Supplied information:
------------------------------------------------------------
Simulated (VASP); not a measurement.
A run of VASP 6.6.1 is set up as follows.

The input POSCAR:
------------------------------------------------------------

Work instruction: Write out every record exactly as it appears above.

Exercise output:
Simulated (VASP); not a measurement.
A run of VASP 6.6.1 is set up as follows.

The input POSCAR:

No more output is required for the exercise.